* ACTION ITEM:
Quote exactly and only this range of lines in the data below: the line that holds "The script holds" to the line that holds "## 2. Script", both included.

* EXCERPTED RECORDS:
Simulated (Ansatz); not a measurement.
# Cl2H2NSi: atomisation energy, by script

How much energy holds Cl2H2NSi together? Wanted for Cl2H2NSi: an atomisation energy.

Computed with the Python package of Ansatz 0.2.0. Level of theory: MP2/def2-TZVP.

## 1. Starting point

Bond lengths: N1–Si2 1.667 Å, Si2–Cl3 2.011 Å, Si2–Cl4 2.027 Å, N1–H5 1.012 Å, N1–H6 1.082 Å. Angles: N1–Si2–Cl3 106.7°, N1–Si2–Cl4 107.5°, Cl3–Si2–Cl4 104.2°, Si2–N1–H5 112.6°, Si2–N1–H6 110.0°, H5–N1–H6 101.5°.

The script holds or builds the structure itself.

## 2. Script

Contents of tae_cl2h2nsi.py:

* EXERCISE OUTPUT:
The script holds or builds the structure itself.

## 2. Script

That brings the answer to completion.